# [WORK REQUEST]
A set of records appears below. Print them all, word for word.

START DATASET EXCERPTS

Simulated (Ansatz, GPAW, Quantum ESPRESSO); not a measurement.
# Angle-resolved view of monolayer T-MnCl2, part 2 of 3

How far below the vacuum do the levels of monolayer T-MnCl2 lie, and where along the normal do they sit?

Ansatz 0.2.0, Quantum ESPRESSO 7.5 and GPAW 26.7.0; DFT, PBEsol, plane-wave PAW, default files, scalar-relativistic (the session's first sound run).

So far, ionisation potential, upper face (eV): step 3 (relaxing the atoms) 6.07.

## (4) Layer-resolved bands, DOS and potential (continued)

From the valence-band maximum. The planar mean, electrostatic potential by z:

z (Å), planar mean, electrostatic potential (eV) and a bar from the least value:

END DATASET EXCERPTS

# [RESPONSE]
Simulated (Ansatz, GPAW, Quantum ESPRESSO); not a measurement.
# Angle-resolved view of monolayer T-MnCl2, part 2 of 3

How far below the vacuum do the levels of monolayer T-MnCl2 lie, and where along the normal do they sit?

Ansatz 0.2.0, Quantum ESPRESSO 7.5 and GPAW 26.7.0; DFT, PBEsol, plane-wave PAW, default files, scalar-relativistic (the session's first sound run).

So far, ionisation potential, upper face (eV): step 3 (relaxing the atoms) 6.07.

## (4) Layer-resolved bands, DOS and potential (continued)

From the valence-band maximum. The planar mean, electrostatic potential by z:

z (Å), planar mean, electrostatic potential (eV) and a bar from the least value:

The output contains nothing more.